= Beginning of Section =

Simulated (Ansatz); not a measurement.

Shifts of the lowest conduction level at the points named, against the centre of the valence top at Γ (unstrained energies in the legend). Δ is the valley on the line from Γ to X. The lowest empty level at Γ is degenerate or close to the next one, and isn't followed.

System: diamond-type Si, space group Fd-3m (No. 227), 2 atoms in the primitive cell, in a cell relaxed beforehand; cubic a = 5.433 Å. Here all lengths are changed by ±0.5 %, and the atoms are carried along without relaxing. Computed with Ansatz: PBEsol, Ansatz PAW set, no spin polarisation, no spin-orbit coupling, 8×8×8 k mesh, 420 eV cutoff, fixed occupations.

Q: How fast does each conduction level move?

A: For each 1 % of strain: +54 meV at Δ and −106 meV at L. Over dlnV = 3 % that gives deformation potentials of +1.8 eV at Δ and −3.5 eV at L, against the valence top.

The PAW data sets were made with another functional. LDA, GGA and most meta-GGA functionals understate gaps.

= End of Section =

→ **Work order**: Once you reach the line with "System: diamond-type Si, space" in the data above, copy it and every line after it exactly, up to and including the line with "A: For each".

→ **Written reply**:
System: diamond-type Si, space group Fd-3m (No. 227), 2 atoms in the primitive cell, in a cell relaxed beforehand; cubic a = 5.433 Å. Here all lengths are changed by ±0.5 %, and the atoms are carried along without relaxing. Computed with Ansatz: PBEsol, Ansatz PAW set, no spin polarisation, no spin-orbit coupling, 8×8×8 k mesh, 420 eV cutoff, fixed occupations.

Q: How fast does each conduction level move?

A: For each 1 % of strain: +54 meV at Δ and −106 meV at L. Over dlnV = 3 % that gives deformation potentials of +1.8 eV at Δ and −3.5 eV at L, against the valence top.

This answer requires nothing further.